## RECORDS SUPPLIED
# # # #

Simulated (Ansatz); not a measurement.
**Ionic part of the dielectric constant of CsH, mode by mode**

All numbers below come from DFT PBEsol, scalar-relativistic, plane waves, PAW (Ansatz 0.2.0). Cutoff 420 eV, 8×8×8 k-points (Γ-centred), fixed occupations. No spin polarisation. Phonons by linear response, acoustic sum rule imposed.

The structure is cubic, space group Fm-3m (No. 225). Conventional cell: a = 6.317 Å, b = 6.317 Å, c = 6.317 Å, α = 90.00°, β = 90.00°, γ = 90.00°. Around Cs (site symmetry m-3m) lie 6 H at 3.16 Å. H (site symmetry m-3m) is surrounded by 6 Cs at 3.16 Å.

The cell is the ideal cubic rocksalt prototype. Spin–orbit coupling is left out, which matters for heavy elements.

# # # #

Set the whole listing down again so that it matches the original exactly.

Simulated (Ansatz); not a measurement.
**Ionic part of the dielectric constant of CsH, mode by mode**

All numbers below come from DFT PBEsol, scalar-relativistic, plane waves, PAW (Ansatz 0.2.0). Cutoff 420 eV, 8×8×8 k-points (Γ-centred), fixed occupations. No spin polarisation. Phonons by linear response, acoustic sum rule imposed.

The structure is cubic, space group Fm-3m (No. 225). Conventional cell: a = 6.317 Å, b = 6.317 Å, c = 6.317 Å, α = 90.00°, β = 90.00°, γ = 90.00°. Around Cs (site symmetry m-3m) lie 6 H at 3.16 Å. H (site symmetry m-3m) is surrounded by 6 Cs at 3.16 Å.

The cell is the ideal cubic rocksalt prototype. Spin–orbit coupling is left out, which matters for heavy elements.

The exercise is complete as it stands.